_RECORDS SUPPLIED:_
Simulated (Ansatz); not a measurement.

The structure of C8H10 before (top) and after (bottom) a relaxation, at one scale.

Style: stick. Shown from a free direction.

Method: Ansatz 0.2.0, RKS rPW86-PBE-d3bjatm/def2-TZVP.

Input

_REQUIRED ACTION:_ In the listing above, reproduce the first line and each one after it through the line that contains "Method: Ansatz 0.2.0, RKS".

_WRITTEN SOLUTION:_
Simulated (Ansatz); not a measurement.

The structure of C8H10 before (top) and after (bottom) a relaxation, at one scale.

Style: stick. Shown from a free direction.

Method: Ansatz 0.2.0, RKS rPW86-PBE-d3bjatm/def2-TZVP.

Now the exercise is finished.